*** Begin section ***

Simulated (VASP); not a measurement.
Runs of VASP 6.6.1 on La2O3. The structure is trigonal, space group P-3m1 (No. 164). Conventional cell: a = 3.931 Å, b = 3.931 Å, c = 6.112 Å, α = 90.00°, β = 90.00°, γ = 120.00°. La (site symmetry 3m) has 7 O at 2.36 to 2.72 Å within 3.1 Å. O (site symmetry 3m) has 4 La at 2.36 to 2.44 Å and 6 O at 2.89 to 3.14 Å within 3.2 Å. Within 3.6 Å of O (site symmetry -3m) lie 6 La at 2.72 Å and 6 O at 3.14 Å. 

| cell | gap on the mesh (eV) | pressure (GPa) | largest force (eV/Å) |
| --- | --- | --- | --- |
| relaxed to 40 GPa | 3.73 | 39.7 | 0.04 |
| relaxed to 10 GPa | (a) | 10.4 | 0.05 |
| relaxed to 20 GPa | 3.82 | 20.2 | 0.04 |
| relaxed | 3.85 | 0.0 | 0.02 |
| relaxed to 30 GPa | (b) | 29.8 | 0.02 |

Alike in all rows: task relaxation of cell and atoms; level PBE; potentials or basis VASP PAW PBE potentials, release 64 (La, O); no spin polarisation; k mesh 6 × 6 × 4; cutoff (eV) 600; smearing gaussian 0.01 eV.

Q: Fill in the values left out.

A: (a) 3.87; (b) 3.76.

*** End section ***

An exact copy of the listing is the goal. Transcribe it in full.

Simulated (VASP); not a measurement.
Runs of VASP 6.6.1 on La2O3. The structure is trigonal, space group P-3m1 (No. 164). Conventional cell: a = 3.931 Å, b = 3.931 Å, c = 6.112 Å, α = 90.00°, β = 90.00°, γ = 120.00°. La (site symmetry 3m) has 7 O at 2.36 to 2.72 Å within 3.1 Å. O (site symmetry 3m) has 4 La at 2.36 to 2.44 Å and 6 O at 2.89 to 3.14 Å within 3.2 Å. Within 3.6 Å of O (site symmetry -3m) lie 6 La at 2.72 Å and 6 O at 3.14 Å. 

| cell | gap on the mesh (eV) | pressure (GPa) | largest force (eV/Å) |
| --- | --- | --- | --- |
| relaxed to 40 GPa | 3.73 | 39.7 | 0.04 |
| relaxed to 10 GPa | (a) | 10.4 | 0.05 |
| relaxed to 20 GPa | 3.82 | 20.2 | 0.04 |
| relaxed | 3.85 | 0.0 | 0.02 |
| relaxed to 30 GPa | (b) | 29.8 | 0.02 |

Alike in all rows: task relaxation of cell and atoms; level PBE; potentials or basis VASP PAW PBE potentials, release 64 (La, O); no spin polarisation; k mesh 6 × 6 × 4; cutoff (eV) 600; smearing gaussian 0.01 eV.

Q: Fill in the values left out.

A: (a) 3.87; (b) 3.76.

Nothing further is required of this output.